== GIVEN INFORMATION
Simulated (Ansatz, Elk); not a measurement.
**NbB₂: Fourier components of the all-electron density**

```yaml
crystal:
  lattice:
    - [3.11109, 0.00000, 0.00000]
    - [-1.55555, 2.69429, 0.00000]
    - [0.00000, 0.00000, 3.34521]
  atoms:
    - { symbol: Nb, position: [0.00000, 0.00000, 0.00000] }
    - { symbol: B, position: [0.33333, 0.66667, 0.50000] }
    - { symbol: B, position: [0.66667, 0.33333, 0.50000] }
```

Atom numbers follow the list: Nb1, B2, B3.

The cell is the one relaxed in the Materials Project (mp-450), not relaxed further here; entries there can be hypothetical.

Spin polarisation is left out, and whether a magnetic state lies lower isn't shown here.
====

→ **WORK TASK**: Without skipping a line, print the listing once more exactly.

→ **WRITTEN ANSWER**:
Simulated (Ansatz, Elk); not a measurement.
**NbB₂: Fourier components of the all-electron density**

```yaml
crystal:
  lattice:
    - [3.11109, 0.00000, 0.00000]
    - [-1.55555, 2.69429, 0.00000]
    - [0.00000, 0.00000, 3.34521]
  atoms:
    - { symbol: Nb, position: [0.00000, 0.00000, 0.00000] }
    - { symbol: B, position: [0.33333, 0.66667, 0.50000] }
    - { symbol: B, position: [0.66667, 0.33333, 0.50000] }
```

Atom numbers follow the list: Nb1, B2, B3.

The cell is the one relaxed in the Materials Project (mp-450), not relaxed further here; entries there can be hypothetical.

Spin polarisation is left out, and whether a magnetic state lies lower isn't shown here.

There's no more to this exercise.